▸ **Dataset excerpts**
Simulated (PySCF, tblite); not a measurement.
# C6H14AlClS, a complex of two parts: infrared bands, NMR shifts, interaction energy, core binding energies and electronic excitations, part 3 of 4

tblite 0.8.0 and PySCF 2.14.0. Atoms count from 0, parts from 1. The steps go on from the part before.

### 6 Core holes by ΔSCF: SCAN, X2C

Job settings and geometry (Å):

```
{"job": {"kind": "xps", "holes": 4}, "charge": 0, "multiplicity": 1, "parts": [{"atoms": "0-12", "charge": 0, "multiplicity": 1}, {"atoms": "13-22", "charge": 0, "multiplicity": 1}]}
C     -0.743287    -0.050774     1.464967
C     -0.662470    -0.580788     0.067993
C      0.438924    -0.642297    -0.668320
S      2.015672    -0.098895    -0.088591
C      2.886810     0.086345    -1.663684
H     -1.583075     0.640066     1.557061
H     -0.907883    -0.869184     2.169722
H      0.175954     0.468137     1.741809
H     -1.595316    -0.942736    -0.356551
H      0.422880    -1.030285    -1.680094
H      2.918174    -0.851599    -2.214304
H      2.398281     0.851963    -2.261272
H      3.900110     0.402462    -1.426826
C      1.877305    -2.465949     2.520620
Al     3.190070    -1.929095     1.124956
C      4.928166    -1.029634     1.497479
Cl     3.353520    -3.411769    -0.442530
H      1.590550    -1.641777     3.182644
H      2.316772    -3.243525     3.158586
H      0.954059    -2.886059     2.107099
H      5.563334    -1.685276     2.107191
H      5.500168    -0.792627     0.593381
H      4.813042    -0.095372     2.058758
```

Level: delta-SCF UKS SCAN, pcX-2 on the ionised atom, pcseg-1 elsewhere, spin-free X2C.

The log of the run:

▸ **Exercise**
Give back exactly the lines of the listing above that run from the line with "# C6H14AlClS, a" to the line with "Job settings and", inclusive.

▸ **Answer box**
# C6H14AlClS, a complex of two parts: infrared bands, NMR shifts, interaction energy, core binding energies and electronic excitations, part 3 of 4

tblite 0.8.0 and PySCF 2.14.0. Atoms count from 0, parts from 1. The steps go on from the part before.

### 6 Core holes by ΔSCF: SCAN, X2C

Job settings and geometry (Å):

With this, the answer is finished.